(Beginning of Extracted records)

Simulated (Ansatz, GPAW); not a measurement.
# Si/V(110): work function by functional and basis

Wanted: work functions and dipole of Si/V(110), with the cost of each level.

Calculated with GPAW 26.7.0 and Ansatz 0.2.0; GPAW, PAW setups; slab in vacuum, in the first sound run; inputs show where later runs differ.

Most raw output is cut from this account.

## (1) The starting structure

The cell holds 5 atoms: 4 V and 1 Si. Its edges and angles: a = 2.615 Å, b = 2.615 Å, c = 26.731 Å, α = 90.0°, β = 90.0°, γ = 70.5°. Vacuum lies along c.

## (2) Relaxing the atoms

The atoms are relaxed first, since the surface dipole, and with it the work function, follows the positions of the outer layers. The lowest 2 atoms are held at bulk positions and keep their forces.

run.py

(End of Extracted records)

*Assigned task*.
Beginning at the line above with "Wanted: work functions" and finishing at the line with "The atoms are", return each line exactly and return nothing else.

*Expected answer*.
Wanted: work functions and dipole of Si/V(110), with the cost of each level.

Calculated with GPAW 26.7.0 and Ansatz 0.2.0; GPAW, PAW setups; slab in vacuum, in the first sound run; inputs show where later runs differ.

Most raw output is cut from this account.

## (1) The starting structure

The cell holds 5 atoms: 4 V and 1 Si. Its edges and angles: a = 2.615 Å, b = 2.615 Å, c = 26.731 Å, α = 90.0°, β = 90.0°, γ = 70.5°. Vacuum lies along c.

## (2) Relaxing the atoms

The atoms are relaxed first, since the surface dipole, and with it the work function, follows the positions of the outer layers. The lowest 2 atoms are held at bulk positions and keep their forces.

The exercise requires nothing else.